* Data to examine *
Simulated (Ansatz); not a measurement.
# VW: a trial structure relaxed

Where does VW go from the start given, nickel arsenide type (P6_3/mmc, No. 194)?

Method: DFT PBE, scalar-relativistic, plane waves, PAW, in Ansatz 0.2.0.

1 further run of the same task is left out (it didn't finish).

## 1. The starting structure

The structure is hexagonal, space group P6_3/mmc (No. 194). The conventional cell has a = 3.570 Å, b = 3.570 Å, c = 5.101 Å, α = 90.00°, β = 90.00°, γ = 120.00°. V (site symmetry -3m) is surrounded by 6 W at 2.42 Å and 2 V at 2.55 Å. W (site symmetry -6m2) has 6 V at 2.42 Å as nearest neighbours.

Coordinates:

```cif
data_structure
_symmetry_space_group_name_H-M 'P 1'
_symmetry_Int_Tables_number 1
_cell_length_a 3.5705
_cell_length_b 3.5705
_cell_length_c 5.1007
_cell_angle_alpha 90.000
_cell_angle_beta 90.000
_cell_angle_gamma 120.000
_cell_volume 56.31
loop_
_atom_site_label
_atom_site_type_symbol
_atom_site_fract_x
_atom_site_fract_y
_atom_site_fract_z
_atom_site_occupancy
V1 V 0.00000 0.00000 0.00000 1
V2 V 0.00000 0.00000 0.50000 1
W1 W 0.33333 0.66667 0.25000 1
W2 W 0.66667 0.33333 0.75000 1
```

* Assignment *
Reproduce the data in full. Nothing in it may be altered.

* Task result *
Simulated (Ansatz); not a measurement.
# VW: a trial structure relaxed

Where does VW go from the start given, nickel arsenide type (P6_3/mmc, No. 194)?

Method: DFT PBE, scalar-relativistic, plane waves, PAW, in Ansatz 0.2.0.

1 further run of the same task is left out (it didn't finish).

## 1. The starting structure

The structure is hexagonal, space group P6_3/mmc (No. 194). The conventional cell has a = 3.570 Å, b = 3.570 Å, c = 5.101 Å, α = 90.00°, β = 90.00°, γ = 120.00°. V (site symmetry -3m) is surrounded by 6 W at 2.42 Å and 2 V at 2.55 Å. W (site symmetry -6m2) has 6 V at 2.42 Å as nearest neighbours.

Coordinates:

```cif
data_structure
_symmetry_space_group_name_H-M 'P 1'
_symmetry_Int_Tables_number 1
_cell_length_a 3.5705
_cell_length_b 3.5705
_cell_length_c 5.1007
_cell_angle_alpha 90.000
_cell_angle_beta 90.000
_cell_angle_gamma 120.000
_cell_volume 56.31
loop_
_atom_site_label
_atom_site_type_symbol
_atom_site_fract_x
_atom_site_fract_y
_atom_site_fract_z
_atom_site_occupancy
V1 V 0.00000 0.00000 0.00000 1
V2 V 0.00000 0.00000 0.50000 1
W1 W 0.33333 0.66667 0.25000 1
W2 W 0.66667 0.33333 0.75000 1
```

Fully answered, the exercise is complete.